_ _ _ _ _ _ _

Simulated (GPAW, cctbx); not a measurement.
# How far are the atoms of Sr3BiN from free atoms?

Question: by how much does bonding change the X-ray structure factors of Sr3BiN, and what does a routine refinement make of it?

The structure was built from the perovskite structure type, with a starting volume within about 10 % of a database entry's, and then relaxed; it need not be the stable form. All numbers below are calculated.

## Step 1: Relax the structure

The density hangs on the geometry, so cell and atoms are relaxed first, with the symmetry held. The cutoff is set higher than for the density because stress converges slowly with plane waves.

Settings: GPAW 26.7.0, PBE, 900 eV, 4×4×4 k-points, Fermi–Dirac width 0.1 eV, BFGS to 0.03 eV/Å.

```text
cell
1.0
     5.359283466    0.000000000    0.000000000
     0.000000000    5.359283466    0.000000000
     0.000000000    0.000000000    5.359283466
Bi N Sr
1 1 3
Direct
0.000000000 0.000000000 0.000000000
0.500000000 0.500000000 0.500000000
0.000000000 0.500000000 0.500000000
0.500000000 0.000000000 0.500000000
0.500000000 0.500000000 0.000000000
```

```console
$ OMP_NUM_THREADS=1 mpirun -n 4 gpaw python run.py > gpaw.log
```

_ _ _ _ _ _ _

__Assignment__
In this exercise, you retype all of the data exactly as it appears above.

__Answer section__
Simulated (GPAW, cctbx); not a measurement.
# How far are the atoms of Sr3BiN from free atoms?

Question: by how much does bonding change the X-ray structure factors of Sr3BiN, and what does a routine refinement make of it?

The structure was built from the perovskite structure type, with a starting volume within about 10 % of a database entry's, and then relaxed; it need not be the stable form. All numbers below are calculated.

## Step 1: Relax the structure

The density hangs on the geometry, so cell and atoms are relaxed first, with the symmetry held. The cutoff is set higher than for the density because stress converges slowly with plane waves.

Settings: GPAW 26.7.0, PBE, 900 eV, 4×4×4 k-points, Fermi–Dirac width 0.1 eV, BFGS to 0.03 eV/Å.

```text
cell
1.0
     5.359283466    0.000000000    0.000000000
     0.000000000    5.359283466    0.000000000
     0.000000000    0.000000000    5.359283466
Bi N Sr
1 1 3
Direct
0.000000000 0.000000000 0.000000000
0.500000000 0.500000000 0.500000000
0.000000000 0.500000000 0.500000000
0.500000000 0.000000000 0.500000000
0.500000000 0.500000000 0.000000000
```

```console
$ OMP_NUM_THREADS=1 mpirun -n 4 gpaw python run.py > gpaw.log
```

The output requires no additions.